_ACTION ITEM_.
In the listing below, find the line containing "# Sr on Pd(100): change" and the line containing "The clean slab as". Repeat exactly those two lines and every line between them.

_EXCERPTED DATA_.
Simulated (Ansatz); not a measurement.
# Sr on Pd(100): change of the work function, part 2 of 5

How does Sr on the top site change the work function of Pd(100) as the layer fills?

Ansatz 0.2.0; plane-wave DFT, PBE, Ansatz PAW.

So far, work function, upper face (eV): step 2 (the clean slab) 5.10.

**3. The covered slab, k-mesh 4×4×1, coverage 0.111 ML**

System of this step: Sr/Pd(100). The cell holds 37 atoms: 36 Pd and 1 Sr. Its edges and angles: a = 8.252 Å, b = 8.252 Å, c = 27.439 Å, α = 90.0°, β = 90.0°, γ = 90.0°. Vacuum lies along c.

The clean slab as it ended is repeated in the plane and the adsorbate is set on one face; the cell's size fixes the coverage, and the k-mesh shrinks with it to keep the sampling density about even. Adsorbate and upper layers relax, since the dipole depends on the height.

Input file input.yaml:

_EXERCISE SOLUTION_.
# Sr on Pd(100): change of the work function, part 2 of 5

How does Sr on the top site change the work function of Pd(100) as the layer fills?

Ansatz 0.2.0; plane-wave DFT, PBE, Ansatz PAW.

So far, work function, upper face (eV): step 2 (the clean slab) 5.10.

**3. The covered slab, k-mesh 4×4×1, coverage 0.111 ML**

System of this step: Sr/Pd(100). The cell holds 37 atoms: 36 Pd and 1 Sr. Its edges and angles: a = 8.252 Å, b = 8.252 Å, c = 27.439 Å, α = 90.0°, β = 90.0°, γ = 90.0°. Vacuum lies along c.

The clean slab as it ended is repeated in the plane and the adsorbate is set on one face; the cell's size fixes the coverage, and the k-mesh shrinks with it to keep the sampling density about even. Adsorbate and upper layers relax, since the dipole depends on the height.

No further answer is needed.